ENTRIES SHOWN
━━━

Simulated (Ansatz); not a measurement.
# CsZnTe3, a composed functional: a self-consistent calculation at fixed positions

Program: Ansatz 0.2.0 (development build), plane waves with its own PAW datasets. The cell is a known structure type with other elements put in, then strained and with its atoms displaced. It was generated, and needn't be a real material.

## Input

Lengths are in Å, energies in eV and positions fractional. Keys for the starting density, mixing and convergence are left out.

━━━

BRIEF
All of the material needs to be reproduced exactly as it reads.

RESULT
Simulated (Ansatz); not a measurement.
# CsZnTe3, a composed functional: a self-consistent calculation at fixed positions

Program: Ansatz 0.2.0 (development build), plane waves with its own PAW datasets. The cell is a known structure type with other elements put in, then strained and with its atoms displaced. It was generated, and needn't be a real material.

## Input

Lengths are in Å, energies in eV and positions fractional. Keys for the starting density, mixing and convergence are left out.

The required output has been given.